From the first line of the records down to the one that holds "Berndtite-2T (SnS₂), trigonal, space", transcribe each line exactly and add nothing.

--- START ---
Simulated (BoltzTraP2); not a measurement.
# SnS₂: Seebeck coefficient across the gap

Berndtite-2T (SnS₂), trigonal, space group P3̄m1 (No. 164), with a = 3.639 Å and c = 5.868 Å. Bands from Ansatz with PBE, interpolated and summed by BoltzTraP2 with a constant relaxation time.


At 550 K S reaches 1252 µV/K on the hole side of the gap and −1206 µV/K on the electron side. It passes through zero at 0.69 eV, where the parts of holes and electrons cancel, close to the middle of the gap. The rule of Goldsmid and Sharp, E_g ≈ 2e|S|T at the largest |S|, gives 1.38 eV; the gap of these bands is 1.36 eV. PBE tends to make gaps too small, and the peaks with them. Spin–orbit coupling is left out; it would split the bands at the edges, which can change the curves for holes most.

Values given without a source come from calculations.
--- END ---

**SOLUTION:**
Simulated (BoltzTraP2); not a measurement.
# SnS₂: Seebeck coefficient across the gap

Berndtite-2T (SnS₂), trigonal, space group P3̄m1 (No. 164), with a = 3.639 Å and c = 5.868 Å. Bands from Ansatz with PBE, interpolated and summed by BoltzTraP2 with a constant relaxation time.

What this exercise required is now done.